# # # # #

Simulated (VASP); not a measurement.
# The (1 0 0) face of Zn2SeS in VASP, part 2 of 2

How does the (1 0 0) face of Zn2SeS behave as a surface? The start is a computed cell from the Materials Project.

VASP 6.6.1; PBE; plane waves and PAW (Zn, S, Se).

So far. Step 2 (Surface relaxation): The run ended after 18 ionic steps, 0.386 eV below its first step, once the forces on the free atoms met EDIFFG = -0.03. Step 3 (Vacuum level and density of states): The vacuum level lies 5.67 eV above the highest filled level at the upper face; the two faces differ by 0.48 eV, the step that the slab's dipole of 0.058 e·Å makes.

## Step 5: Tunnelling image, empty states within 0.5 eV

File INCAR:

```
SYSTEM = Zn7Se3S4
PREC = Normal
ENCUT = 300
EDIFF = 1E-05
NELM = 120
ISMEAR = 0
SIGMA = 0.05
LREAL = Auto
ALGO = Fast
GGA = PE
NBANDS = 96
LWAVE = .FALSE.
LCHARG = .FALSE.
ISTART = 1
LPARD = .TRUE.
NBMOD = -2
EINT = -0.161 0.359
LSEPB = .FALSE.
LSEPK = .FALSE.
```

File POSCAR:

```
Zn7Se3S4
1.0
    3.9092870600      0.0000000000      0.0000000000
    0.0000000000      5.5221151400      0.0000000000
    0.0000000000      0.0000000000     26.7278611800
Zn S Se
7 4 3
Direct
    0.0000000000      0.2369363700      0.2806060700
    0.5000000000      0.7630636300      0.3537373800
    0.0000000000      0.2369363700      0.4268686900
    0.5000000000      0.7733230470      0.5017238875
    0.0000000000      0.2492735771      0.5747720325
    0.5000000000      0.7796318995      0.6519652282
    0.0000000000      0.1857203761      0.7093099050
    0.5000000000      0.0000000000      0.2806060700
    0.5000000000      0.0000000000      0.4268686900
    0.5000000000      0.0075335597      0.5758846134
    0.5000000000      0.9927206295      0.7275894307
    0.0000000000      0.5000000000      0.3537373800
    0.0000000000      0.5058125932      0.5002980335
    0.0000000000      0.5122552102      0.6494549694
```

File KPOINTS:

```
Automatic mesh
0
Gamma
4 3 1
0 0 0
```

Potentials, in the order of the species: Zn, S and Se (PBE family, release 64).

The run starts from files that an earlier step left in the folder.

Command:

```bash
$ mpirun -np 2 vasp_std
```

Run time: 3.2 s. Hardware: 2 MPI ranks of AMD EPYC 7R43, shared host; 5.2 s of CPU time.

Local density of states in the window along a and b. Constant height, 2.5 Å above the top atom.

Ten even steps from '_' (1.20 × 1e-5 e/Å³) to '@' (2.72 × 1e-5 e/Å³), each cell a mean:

# # # # #

## [Exercise]
Reproduce exactly the entries above, limited to the lines from the one with "VASP 6.6.1; PBE;" through the one with "So far. Step", both included.

## [Task output]
VASP 6.6.1; PBE; plane waves and PAW (Zn, S, Se).

So far. Step 2 (Surface relaxation): The run ended after 18 ionic steps, 0.386 eV below its first step, once the forces on the free atoms met EDIFFG = -0.03. Step 3 (Vacuum level and density of states): The vacuum level lies 5.67 eV above the highest filled level at the upper face; the two faces differ by 0.48 eV, the step that the slab's dipole of 0.058 e·Å makes.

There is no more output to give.